• GIVEN RECORDS
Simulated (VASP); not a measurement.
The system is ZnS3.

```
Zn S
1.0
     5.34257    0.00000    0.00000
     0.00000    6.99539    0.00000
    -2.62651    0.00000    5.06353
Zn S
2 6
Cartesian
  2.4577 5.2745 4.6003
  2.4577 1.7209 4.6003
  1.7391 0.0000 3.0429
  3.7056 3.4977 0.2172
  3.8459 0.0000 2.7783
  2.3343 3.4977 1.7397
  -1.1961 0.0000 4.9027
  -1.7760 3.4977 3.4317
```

• WORK TASK
Each record above should be returned exactly as written.

• TASK ANSWER
Simulated (VASP); not a measurement.
The system is ZnS3.

```
Zn S
1.0
     5.34257    0.00000    0.00000
     0.00000    6.99539    0.00000
    -2.62651    0.00000    5.06353
Zn S
2 6
Cartesian
  2.4577 5.2745 4.6003
  2.4577 1.7209 4.6003
  1.7391 0.0000 3.0429
  3.7056 3.4977 0.2172
  3.8459 0.0000 2.7783
  2.3343 3.4977 1.7397
  -1.1961 0.0000 4.9027
  -1.7760 3.4977 3.4317
```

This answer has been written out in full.